### Record excerpts ###

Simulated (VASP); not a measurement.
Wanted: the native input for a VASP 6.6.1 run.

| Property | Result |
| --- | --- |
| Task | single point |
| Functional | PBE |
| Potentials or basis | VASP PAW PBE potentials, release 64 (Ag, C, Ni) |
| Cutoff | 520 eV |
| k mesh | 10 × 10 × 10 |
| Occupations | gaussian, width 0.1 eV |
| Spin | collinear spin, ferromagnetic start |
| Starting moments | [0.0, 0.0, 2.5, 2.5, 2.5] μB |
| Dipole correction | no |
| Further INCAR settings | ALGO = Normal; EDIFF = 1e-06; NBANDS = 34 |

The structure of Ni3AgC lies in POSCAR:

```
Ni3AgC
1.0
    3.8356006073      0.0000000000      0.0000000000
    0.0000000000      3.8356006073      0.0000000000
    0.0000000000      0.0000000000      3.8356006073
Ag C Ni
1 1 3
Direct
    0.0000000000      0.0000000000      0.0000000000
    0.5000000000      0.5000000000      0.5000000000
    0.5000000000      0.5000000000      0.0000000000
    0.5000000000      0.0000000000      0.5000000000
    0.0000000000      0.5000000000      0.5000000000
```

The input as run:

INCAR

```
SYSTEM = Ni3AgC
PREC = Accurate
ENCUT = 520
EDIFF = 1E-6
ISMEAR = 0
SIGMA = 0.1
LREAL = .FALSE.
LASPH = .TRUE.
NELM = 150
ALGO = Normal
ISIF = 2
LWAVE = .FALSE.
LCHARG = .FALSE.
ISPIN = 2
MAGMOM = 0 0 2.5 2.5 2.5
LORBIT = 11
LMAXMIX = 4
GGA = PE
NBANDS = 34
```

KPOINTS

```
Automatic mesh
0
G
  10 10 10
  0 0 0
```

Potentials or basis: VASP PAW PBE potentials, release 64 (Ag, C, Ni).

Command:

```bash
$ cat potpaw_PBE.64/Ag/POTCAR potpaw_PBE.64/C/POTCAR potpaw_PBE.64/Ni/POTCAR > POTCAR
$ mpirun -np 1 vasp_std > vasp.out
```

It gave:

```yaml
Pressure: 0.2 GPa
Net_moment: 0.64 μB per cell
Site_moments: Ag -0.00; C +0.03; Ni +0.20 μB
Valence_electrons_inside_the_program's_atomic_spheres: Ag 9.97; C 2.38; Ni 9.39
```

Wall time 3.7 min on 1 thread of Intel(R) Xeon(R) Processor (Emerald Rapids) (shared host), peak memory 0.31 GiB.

###

### Brief
Give again, exactly as written, the lines running from the first line of the data above through the line that contains "correction | no |".

### Answer section
Simulated (VASP); not a measurement.
Wanted: the native input for a VASP 6.6.1 run.

| Property | Result |
| --- | --- |
| Task | single point |
| Functional | PBE |
| Potentials or basis | VASP PAW PBE potentials, release 64 (Ag, C, Ni) |
| Cutoff | 520 eV |
| k mesh | 10 × 10 × 10 |
| Occupations | gaussian, width 0.1 eV |
| Spin | collinear spin, ferromagnetic start |
| Starting moments | [0.0, 0.0, 2.5, 2.5, 2.5] μB |
| Dipole correction | no |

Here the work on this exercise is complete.